WORK REQUEST: The whole listing below is to be copied exactly.

EXTRACTED DATA:
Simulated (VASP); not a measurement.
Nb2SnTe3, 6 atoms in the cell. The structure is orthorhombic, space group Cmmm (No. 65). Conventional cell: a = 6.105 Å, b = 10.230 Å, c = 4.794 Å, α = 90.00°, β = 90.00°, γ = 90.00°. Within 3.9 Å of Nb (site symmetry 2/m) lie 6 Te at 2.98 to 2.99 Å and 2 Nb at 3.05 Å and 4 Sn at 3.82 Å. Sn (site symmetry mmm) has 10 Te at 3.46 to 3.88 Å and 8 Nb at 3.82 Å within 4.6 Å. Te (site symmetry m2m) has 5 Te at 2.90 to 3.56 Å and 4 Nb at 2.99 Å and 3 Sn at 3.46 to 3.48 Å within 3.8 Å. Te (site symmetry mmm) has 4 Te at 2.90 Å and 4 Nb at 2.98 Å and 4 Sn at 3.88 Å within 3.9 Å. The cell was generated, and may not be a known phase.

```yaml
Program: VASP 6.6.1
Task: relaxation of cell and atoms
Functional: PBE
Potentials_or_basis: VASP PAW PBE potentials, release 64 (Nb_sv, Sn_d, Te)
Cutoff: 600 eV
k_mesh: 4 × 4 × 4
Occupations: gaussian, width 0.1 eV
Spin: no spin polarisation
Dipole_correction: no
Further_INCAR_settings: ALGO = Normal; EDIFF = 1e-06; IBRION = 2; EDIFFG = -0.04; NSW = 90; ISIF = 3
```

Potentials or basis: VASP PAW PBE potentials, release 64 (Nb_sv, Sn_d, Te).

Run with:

TASK SOLUTION:
Simulated (VASP); not a measurement.
Nb2SnTe3, 6 atoms in the cell. The structure is orthorhombic, space group Cmmm (No. 65). Conventional cell: a = 6.105 Å, b = 10.230 Å, c = 4.794 Å, α = 90.00°, β = 90.00°, γ = 90.00°. Within 3.9 Å of Nb (site symmetry 2/m) lie 6 Te at 2.98 to 2.99 Å and 2 Nb at 3.05 Å and 4 Sn at 3.82 Å. Sn (site symmetry mmm) has 10 Te at 3.46 to 3.88 Å and 8 Nb at 3.82 Å within 4.6 Å. Te (site symmetry m2m) has 5 Te at 2.90 to 3.56 Å and 4 Nb at 2.99 Å and 3 Sn at 3.46 to 3.48 Å within 3.8 Å. Te (site symmetry mmm) has 4 Te at 2.90 Å and 4 Nb at 2.98 Å and 4 Sn at 3.88 Å within 3.9 Å. The cell was generated, and may not be a known phase.

```yaml
Program: VASP 6.6.1
Task: relaxation of cell and atoms
Functional: PBE
Potentials_or_basis: VASP PAW PBE potentials, release 64 (Nb_sv, Sn_d, Te)
Cutoff: 600 eV
k_mesh: 4 × 4 × 4
Occupations: gaussian, width 0.1 eV
Spin: no spin polarisation
Dipole_correction: no
Further_INCAR_settings: ALGO = Normal; EDIFF = 1e-06; IBRION = 2; EDIFFG = -0.04; NSW = 90; ISIF = 3
```

Potentials or basis: VASP PAW PBE potentials, release 64 (Nb_sv, Sn_d, Te).

Run with:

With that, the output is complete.